## Activity
Every line from the beginning of the data through the line containing "## Step 1: Starting point" should be reproduced exactly, and no further lines should be output.

## Provided material
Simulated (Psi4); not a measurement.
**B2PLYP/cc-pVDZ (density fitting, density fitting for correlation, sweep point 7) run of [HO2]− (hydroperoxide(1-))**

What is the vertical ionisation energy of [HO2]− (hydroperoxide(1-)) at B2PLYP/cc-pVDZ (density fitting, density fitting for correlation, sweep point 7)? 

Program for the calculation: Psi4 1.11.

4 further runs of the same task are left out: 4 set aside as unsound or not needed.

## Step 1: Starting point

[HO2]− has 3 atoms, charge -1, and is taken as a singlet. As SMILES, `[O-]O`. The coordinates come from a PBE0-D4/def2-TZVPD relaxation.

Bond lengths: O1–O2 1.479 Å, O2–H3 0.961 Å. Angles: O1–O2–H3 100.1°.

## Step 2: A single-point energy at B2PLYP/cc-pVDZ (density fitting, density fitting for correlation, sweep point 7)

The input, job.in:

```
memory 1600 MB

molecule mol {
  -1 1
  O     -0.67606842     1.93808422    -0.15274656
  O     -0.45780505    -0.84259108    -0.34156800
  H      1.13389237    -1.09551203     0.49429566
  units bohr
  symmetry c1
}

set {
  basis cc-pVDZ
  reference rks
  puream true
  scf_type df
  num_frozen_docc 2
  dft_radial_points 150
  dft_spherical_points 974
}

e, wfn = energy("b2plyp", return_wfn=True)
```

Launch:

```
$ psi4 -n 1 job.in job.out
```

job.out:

## Worked solution
Simulated (Psi4); not a measurement.
**B2PLYP/cc-pVDZ (density fitting, density fitting for correlation, sweep point 7) run of [HO2]− (hydroperoxide(1-))**

What is the vertical ionisation energy of [HO2]− (hydroperoxide(1-)) at B2PLYP/cc-pVDZ (density fitting, density fitting for correlation, sweep point 7)? 

Program for the calculation: Psi4 1.11.

4 further runs of the same task are left out: 4 set aside as unsound or not needed.

## Step 1: Starting point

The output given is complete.